▶ **REQUIRED ACTION**: Copy the records exactly, every one of them.

▶ **DATASET RECORDS**:
========
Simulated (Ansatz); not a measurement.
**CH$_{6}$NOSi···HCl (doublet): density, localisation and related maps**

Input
========

▶ **TASK RESULT**:
Simulated (Ansatz); not a measurement.
**CH$_{6}$NOSi···HCl (doublet): density, localisation and related maps**

Input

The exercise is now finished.